Transcribe the lines from the start of the data below through the line with "Typed or built", word for word and nothing more.

=== Begin Enclosure ===

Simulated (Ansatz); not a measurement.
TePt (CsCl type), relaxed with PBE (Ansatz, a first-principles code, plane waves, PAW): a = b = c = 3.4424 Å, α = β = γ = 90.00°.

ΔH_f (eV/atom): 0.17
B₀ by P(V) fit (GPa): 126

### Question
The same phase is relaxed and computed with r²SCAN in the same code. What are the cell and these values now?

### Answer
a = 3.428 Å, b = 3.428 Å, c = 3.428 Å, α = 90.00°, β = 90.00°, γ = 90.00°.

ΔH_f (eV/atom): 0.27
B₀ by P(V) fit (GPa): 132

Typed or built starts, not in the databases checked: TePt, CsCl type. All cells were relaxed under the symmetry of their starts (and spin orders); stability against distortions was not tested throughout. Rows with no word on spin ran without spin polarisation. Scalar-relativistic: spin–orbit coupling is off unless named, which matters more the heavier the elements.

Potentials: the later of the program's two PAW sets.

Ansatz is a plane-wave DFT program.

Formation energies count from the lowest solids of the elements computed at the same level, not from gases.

=== End Enclosure ===

◆ **Worked solution**:
Simulated (Ansatz); not a measurement.
TePt (CsCl type), relaxed with PBE (Ansatz, a first-principles code, plane waves, PAW): a = b = c = 3.4424 Å, α = β = γ = 90.00°.

ΔH_f (eV/atom): 0.17
B₀ by P(V) fit (GPa): 126

### Question
The same phase is relaxed and computed with r²SCAN in the same code. What are the cell and these values now?

### Answer
a = 3.428 Å, b = 3.428 Å, c = 3.428 Å, α = 90.00°, β = 90.00°, γ = 90.00°.

ΔH_f (eV/atom): 0.27
B₀ by P(V) fit (GPa): 132

Typed or built starts, not in the databases checked: TePt, CsCl type. All cells were relaxed under the symmetry of their starts (and spin orders); stability against distortions was not tested throughout. Rows with no word on spin ran without spin polarisation. Scalar-relativistic: spin–orbit coupling is off unless named, which matters more the heavier the elements.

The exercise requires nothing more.